**Work request**:
The lines from the top of the records below through the one containing "## Step 1: Starting point" are to be transcribed exactly, and nothing else is to be added.

Data provided Block Start
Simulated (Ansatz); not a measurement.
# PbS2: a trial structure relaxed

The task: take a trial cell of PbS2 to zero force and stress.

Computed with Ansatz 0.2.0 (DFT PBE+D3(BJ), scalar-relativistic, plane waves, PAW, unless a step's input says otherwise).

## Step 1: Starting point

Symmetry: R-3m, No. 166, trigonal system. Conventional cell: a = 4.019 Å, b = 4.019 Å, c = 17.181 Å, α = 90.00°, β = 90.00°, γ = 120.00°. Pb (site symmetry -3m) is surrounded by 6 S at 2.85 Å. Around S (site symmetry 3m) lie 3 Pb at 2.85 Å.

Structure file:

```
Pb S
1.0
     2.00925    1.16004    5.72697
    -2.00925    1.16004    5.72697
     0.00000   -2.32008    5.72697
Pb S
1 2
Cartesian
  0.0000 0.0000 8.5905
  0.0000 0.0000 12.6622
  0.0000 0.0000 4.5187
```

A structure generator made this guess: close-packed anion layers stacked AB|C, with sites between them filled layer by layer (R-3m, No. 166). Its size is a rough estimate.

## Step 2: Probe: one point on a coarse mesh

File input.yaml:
Data provided Block End

**Task output**:
Simulated (Ansatz); not a measurement.
# PbS2: a trial structure relaxed

The task: take a trial cell of PbS2 to zero force and stress.

Computed with Ansatz 0.2.0 (DFT PBE+D3(BJ), scalar-relativistic, plane waves, PAW, unless a step's input says otherwise).

## Step 1: Starting point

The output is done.